○ ○ ○ ○ ○ ○ ○

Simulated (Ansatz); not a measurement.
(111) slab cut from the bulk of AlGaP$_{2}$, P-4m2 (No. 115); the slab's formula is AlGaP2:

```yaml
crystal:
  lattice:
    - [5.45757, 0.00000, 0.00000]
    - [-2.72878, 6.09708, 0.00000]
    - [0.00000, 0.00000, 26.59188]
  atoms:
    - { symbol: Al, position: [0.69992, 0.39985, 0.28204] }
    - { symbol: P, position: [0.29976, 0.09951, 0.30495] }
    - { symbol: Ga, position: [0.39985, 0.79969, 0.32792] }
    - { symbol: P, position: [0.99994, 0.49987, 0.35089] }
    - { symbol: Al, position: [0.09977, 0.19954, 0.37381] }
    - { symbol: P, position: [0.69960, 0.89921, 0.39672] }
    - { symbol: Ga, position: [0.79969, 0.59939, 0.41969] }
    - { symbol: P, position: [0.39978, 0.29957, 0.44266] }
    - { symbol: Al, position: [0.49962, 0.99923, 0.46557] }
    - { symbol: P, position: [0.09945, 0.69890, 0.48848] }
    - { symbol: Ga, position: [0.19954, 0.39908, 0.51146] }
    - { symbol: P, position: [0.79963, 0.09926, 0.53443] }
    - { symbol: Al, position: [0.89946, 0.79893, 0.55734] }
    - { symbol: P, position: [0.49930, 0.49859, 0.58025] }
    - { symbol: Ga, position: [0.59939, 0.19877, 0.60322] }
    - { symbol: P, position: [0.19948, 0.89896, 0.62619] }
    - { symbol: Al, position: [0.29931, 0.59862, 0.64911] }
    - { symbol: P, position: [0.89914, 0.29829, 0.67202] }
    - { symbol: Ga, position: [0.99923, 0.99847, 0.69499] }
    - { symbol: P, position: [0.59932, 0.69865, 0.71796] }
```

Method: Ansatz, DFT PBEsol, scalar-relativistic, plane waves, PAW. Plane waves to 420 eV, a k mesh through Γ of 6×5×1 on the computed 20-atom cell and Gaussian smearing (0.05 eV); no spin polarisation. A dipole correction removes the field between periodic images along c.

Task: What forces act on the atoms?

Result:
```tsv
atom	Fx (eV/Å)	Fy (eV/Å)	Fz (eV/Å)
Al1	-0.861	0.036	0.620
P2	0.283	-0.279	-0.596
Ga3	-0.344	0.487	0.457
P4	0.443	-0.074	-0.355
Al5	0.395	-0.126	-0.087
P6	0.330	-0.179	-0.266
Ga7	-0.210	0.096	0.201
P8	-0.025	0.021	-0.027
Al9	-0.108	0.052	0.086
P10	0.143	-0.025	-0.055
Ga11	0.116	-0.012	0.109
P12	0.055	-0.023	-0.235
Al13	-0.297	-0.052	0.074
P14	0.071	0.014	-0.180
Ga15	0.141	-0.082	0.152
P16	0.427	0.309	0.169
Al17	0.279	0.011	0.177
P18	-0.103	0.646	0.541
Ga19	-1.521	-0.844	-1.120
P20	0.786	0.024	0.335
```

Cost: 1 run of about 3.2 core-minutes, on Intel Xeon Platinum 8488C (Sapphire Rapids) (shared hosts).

○ ○ ○ ○ ○ ○ ○

From the first line of the records above down to the line containing "Method: Ansatz, DFT", repeat each line exactly as written. Include both of those lines and add nothing.

Simulated (Ansatz); not a measurement.
(111) slab cut from the bulk of AlGaP$_{2}$, P-4m2 (No. 115); the slab's formula is AlGaP2:

```yaml
crystal:
  lattice:
    - [5.45757, 0.00000, 0.00000]
    - [-2.72878, 6.09708, 0.00000]
    - [0.00000, 0.00000, 26.59188]
  atoms:
    - { symbol: Al, position: [0.69992, 0.39985, 0.28204] }
    - { symbol: P, position: [0.29976, 0.09951, 0.30495] }
    - { symbol: Ga, position: [0.39985, 0.79969, 0.32792] }
    - { symbol: P, position: [0.99994, 0.49987, 0.35089] }
    - { symbol: Al, position: [0.09977, 0.19954, 0.37381] }
    - { symbol: P, position: [0.69960, 0.89921, 0.39672] }
    - { symbol: Ga, position: [0.79969, 0.59939, 0.41969] }
    - { symbol: P, position: [0.39978, 0.29957, 0.44266] }
    - { symbol: Al, position: [0.49962, 0.99923, 0.46557] }
    - { symbol: P, position: [0.09945, 0.69890, 0.48848] }
    - { symbol: Ga, position: [0.19954, 0.39908, 0.51146] }
    - { symbol: P, position: [0.79963, 0.09926, 0.53443] }
    - { symbol: Al, position: [0.89946, 0.79893, 0.55734] }
    - { symbol: P, position: [0.49930, 0.49859, 0.58025] }
    - { symbol: Ga, position: [0.59939, 0.19877, 0.60322] }
    - { symbol: P, position: [0.19948, 0.89896, 0.62619] }
    - { symbol: Al, position: [0.29931, 0.59862, 0.64911] }
    - { symbol: P, position: [0.89914, 0.29829, 0.67202] }
    - { symbol: Ga, position: [0.99923, 0.99847, 0.69499] }
    - { symbol: P, position: [0.59932, 0.69865, 0.71796] }
```

Method: Ansatz, DFT PBEsol, scalar-relativistic, plane waves, PAW. Plane waves to 420 eV, a k mesh through Γ of 6×5×1 on the computed 20-atom cell and Gaussian smearing (0.05 eV); no spin polarisation. A dipole correction removes the field between periodic images along c.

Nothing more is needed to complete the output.